Work instruction: Write out, word for word, the part of the listing below that opens with the line containing "GPAW 26.7.0; GPAW, PAW" and closes with the line containing "Level of this", keeping both of those lines and adding no others.

-- Supplied material follows --

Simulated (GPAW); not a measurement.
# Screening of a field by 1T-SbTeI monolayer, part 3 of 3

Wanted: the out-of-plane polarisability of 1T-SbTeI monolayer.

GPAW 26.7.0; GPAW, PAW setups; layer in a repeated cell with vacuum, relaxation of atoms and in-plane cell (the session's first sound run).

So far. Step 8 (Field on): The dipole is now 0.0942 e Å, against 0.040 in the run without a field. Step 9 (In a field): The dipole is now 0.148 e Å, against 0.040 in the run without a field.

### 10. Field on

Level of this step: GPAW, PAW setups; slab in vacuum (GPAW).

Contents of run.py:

-- Supplied material concluded --

Task output:
GPAW 26.7.0; GPAW, PAW setups; layer in a repeated cell with vacuum, relaxation of atoms and in-plane cell (the session's first sound run).

So far. Step 8 (Field on): The dipole is now 0.0942 e Å, against 0.040 in the run without a field. Step 9 (In a field): The dipole is now 0.148 e Å, against 0.040 in the run without a field.

### 10. Field on

Level of this step: GPAW, PAW setups; slab in vacuum (GPAW).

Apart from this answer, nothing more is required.